**Data extracts:**
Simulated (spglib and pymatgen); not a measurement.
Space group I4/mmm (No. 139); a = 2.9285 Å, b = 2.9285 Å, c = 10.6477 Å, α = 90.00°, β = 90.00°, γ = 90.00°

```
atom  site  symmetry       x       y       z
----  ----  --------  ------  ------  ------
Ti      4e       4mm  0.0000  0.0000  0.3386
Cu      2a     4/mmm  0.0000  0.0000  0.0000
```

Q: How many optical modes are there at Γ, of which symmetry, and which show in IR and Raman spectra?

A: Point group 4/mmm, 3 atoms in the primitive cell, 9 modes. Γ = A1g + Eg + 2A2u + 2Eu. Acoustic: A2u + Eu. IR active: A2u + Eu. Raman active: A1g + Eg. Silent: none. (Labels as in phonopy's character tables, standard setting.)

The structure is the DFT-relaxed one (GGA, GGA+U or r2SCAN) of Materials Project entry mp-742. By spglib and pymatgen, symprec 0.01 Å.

**Work order:** With the first line being the one containing "Space group I4/mmm" and the last line the one containing "Q: How many", transcribe exactly the lines above that fall in that range.

**Response:**
Space group I4/mmm (No. 139); a = 2.9285 Å, b = 2.9285 Å, c = 10.6477 Å, α = 90.00°, β = 90.00°, γ = 90.00°

```
atom  site  symmetry       x       y       z
----  ----  --------  ------  ------  ------
Ti      4e       4mm  0.0000  0.0000  0.3386
Cu      2a     4/mmm  0.0000  0.0000  0.0000
```

Q: How many optical modes are there at Γ, of which symmetry, and which show in IR and Raman spectra?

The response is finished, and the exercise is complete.